EXTRACTED RECORDS:
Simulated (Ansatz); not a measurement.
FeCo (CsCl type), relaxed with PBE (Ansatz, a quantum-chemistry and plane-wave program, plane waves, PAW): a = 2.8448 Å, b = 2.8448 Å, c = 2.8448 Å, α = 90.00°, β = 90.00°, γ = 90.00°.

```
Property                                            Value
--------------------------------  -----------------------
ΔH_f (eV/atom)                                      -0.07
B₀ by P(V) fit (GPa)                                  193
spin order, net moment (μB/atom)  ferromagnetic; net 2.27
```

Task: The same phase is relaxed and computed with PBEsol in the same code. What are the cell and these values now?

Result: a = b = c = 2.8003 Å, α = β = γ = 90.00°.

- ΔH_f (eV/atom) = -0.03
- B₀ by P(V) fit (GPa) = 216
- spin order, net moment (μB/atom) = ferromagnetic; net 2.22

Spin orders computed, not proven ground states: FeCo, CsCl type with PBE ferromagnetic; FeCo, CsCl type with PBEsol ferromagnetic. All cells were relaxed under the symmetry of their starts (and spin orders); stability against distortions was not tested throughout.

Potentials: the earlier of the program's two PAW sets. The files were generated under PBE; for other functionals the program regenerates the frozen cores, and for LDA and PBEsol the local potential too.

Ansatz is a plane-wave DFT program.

WORK INSTRUCTION: When you reach the line in the material above that holds "- B₀ by P(V) fit (GPa) = 216", begin reproducing lines exactly, and stop after the line that holds "Potentials: the earlier".

EXERCISE SOLUTION:
- B₀ by P(V) fit (GPa) = 216
- spin order, net moment (μB/atom) = ferromagnetic; net 2.22

Spin orders computed, not proven ground states: FeCo, CsCl type with PBE ferromagnetic; FeCo, CsCl type with PBEsol ferromagnetic. All cells were relaxed under the symmetry of their starts (and spin orders); stability against distortions was not tested throughout.

Potentials: the earlier of the program's two PAW sets. The files were generated under PBE; for other functionals the program regenerates the frozen cores, and for LDA and PBEsol the local potential too.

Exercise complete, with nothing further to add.